Work item: Every record must be reproduced exactly. Leave none out.

* * * * * * *
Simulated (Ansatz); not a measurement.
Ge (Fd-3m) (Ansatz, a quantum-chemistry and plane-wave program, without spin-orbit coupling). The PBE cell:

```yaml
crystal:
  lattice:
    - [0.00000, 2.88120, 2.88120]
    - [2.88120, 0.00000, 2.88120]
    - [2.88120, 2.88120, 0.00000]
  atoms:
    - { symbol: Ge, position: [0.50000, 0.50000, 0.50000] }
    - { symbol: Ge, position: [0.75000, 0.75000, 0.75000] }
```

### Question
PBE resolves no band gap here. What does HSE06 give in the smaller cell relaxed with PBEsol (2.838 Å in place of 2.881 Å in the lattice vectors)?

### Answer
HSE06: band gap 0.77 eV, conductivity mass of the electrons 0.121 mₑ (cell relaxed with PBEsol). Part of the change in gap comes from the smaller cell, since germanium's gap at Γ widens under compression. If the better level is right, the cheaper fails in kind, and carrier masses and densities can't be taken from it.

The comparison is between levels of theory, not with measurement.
* * * * * * *

Reply:
Simulated (Ansatz); not a measurement.
Ge (Fd-3m) (Ansatz, a quantum-chemistry and plane-wave program, without spin-orbit coupling). The PBE cell:

```yaml
crystal:
  lattice:
    - [0.00000, 2.88120, 2.88120]
    - [2.88120, 0.00000, 2.88120]
    - [2.88120, 2.88120, 0.00000]
  atoms:
    - { symbol: Ge, position: [0.50000, 0.50000, 0.50000] }
    - { symbol: Ge, position: [0.75000, 0.75000, 0.75000] }
```

### Question
PBE resolves no band gap here. What does HSE06 give in the smaller cell relaxed with PBEsol (2.838 Å in place of 2.881 Å in the lattice vectors)?

### Answer
HSE06: band gap 0.77 eV, conductivity mass of the electrons 0.121 mₑ (cell relaxed with PBEsol). Part of the change in gap comes from the smaller cell, since germanium's gap at Γ widens under compression. If the better level is right, the cheaper fails in kind, and carrier masses and densities can't be taken from it.

The comparison is between levels of theory, not with measurement.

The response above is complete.